○ ○ ○

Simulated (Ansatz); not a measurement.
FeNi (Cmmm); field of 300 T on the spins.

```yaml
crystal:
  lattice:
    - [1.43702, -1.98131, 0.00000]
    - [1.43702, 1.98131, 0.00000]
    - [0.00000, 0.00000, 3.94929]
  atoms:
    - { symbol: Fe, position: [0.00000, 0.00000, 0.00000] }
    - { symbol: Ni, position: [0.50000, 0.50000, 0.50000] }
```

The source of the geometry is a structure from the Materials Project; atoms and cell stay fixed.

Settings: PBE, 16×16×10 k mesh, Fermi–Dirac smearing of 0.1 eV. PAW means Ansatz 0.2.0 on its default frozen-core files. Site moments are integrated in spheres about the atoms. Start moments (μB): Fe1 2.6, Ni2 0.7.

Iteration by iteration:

○ ○ ○

## BRIEF
Your task is to set down only the lines that run from the opening of the listing to the line with "Settings: PBE, 16×16×10", both ends included, each unchanged.

## WRITTEN ANSWER
Simulated (Ansatz); not a measurement.
FeNi (Cmmm); field of 300 T on the spins.

```yaml
crystal:
  lattice:
    - [1.43702, -1.98131, 0.00000]
    - [1.43702, 1.98131, 0.00000]
    - [0.00000, 0.00000, 3.94929]
  atoms:
    - { symbol: Fe, position: [0.00000, 0.00000, 0.00000] }
    - { symbol: Ni, position: [0.50000, 0.50000, 0.50000] }
```

The source of the geometry is a structure from the Materials Project; atoms and cell stay fixed.

Settings: PBE, 16×16×10 k mesh, Fermi–Dirac smearing of 0.1 eV. PAW means Ansatz 0.2.0 on its default frozen-core files. Site moments are integrated in spheres about the atoms. Start moments (μB): Fe1 2.6, Ni2 0.7.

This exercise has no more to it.